Dataset entries |
________________________

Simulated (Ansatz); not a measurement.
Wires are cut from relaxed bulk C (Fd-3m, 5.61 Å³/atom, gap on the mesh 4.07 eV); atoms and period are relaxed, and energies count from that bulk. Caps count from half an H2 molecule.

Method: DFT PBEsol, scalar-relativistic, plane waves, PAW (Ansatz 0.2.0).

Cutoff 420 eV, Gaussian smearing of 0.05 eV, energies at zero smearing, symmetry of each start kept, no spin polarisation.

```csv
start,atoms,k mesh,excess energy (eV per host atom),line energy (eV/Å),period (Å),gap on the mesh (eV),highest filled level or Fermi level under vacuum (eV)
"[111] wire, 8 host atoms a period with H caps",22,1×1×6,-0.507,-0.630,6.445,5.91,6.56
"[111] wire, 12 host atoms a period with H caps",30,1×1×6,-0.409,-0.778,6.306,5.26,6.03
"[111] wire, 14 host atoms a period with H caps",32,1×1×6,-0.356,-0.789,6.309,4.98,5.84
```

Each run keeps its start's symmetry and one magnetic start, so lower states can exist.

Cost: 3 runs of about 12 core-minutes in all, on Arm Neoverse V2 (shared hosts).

________________________

Required action |
Each line above from the one with "Wires are cut" up to and including the one with "Method: DFT PBEsol, scalar-relativistic, plane" must be set down exactly, and no line outside that span may appear.

Expected answer |
Wires are cut from relaxed bulk C (Fd-3m, 5.61 Å³/atom, gap on the mesh 4.07 eV); atoms and period are relaxed, and energies count from that bulk. Caps count from half an H2 molecule.

Method: DFT PBEsol, scalar-relativistic, plane waves, PAW (Ansatz 0.2.0).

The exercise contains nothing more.